-*-*-

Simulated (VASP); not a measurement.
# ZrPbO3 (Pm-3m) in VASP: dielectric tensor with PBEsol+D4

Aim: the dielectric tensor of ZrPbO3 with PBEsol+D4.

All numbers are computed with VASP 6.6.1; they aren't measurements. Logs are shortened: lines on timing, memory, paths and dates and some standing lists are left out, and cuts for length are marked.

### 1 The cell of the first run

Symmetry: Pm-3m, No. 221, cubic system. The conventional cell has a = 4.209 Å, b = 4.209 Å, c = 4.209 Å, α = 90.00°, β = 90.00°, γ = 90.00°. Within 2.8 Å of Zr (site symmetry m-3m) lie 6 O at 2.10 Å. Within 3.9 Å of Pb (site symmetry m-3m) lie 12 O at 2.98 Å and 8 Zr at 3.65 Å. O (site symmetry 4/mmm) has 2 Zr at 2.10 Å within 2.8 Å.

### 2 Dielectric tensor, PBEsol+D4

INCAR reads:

-*-*-

From the first line to the last, return the data exactly as written.

Simulated (VASP); not a measurement.
# ZrPbO3 (Pm-3m) in VASP: dielectric tensor with PBEsol+D4

Aim: the dielectric tensor of ZrPbO3 with PBEsol+D4.

All numbers are computed with VASP 6.6.1; they aren't measurements. Logs are shortened: lines on timing, memory, paths and dates and some standing lists are left out, and cuts for length are marked.

### 1 The cell of the first run

Symmetry: Pm-3m, No. 221, cubic system. The conventional cell has a = 4.209 Å, b = 4.209 Å, c = 4.209 Å, α = 90.00°, β = 90.00°, γ = 90.00°. Within 2.8 Å of Zr (site symmetry m-3m) lie 6 O at 2.10 Å. Within 3.9 Å of Pb (site symmetry m-3m) lie 12 O at 2.98 Å and 8 Zr at 3.65 Å. O (site symmetry 4/mmm) has 2 Zr at 2.10 Å within 2.8 Å.

### 2 Dielectric tensor, PBEsol+D4

INCAR reads:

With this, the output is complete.